| WORK ORDER |
The reply should contain all of the data below, word for word.

| GIVEN INFORMATION |
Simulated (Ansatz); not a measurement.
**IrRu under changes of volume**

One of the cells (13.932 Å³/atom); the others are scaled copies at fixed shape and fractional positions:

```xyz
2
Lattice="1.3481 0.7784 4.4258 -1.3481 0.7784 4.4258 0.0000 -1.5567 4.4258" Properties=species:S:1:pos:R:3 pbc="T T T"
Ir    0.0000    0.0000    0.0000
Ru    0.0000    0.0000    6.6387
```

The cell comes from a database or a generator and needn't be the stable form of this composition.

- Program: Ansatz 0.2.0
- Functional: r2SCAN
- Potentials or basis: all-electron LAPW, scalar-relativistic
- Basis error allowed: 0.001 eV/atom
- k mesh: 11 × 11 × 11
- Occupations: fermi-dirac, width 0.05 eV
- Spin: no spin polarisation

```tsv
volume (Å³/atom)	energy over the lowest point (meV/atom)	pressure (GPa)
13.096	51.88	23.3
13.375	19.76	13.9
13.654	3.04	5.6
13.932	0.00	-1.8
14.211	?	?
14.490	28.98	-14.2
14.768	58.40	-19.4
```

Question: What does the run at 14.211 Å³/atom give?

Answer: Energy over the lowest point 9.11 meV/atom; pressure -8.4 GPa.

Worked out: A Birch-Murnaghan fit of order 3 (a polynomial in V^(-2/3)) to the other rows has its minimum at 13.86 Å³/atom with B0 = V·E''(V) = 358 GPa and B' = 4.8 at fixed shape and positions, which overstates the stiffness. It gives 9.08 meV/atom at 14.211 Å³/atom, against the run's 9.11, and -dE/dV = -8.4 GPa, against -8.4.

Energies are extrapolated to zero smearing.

| YOUR RESPONSE |
Simulated (Ansatz); not a measurement.
**IrRu under changes of volume**

One of the cells (13.932 Å³/atom); the others are scaled copies at fixed shape and fractional positions:

```xyz
2
Lattice="1.3481 0.7784 4.4258 -1.3481 0.7784 4.4258 0.0000 -1.5567 4.4258" Properties=species:S:1:pos:R:3 pbc="T T T"
Ir    0.0000    0.0000    0.0000
Ru    0.0000    0.0000    6.6387
```

The cell comes from a database or a generator and needn't be the stable form of this composition.

- Program: Ansatz 0.2.0
- Functional: r2SCAN
- Potentials or basis: all-electron LAPW, scalar-relativistic
- Basis error allowed: 0.001 eV/atom
- k mesh: 11 × 11 × 11
- Occupations: fermi-dirac, width 0.05 eV
- Spin: no spin polarisation

```tsv
volume (Å³/atom)	energy over the lowest point (meV/atom)	pressure (GPa)
13.096	51.88	23.3
13.375	19.76	13.9
13.654	3.04	5.6
13.932	0.00	-1.8
14.211	?	?
14.490	28.98	-14.2
14.768	58.40	-19.4
```

Question: What does the run at 14.211 Å³/atom give?

Answer: Energy over the lowest point 9.11 meV/atom; pressure -8.4 GPa.

Worked out: A Birch-Murnaghan fit of order 3 (a polynomial in V^(-2/3)) to the other rows has its minimum at 13.86 Å³/atom with B0 = V·E''(V) = 358 GPa and B' = 4.8 at fixed shape and positions, which overstates the stiffness. It gives 9.08 meV/atom at 14.211 Å³/atom, against the run's 9.11, and -dE/dV = -8.4 GPa, against -8.4.

Energies are extrapolated to zero smearing.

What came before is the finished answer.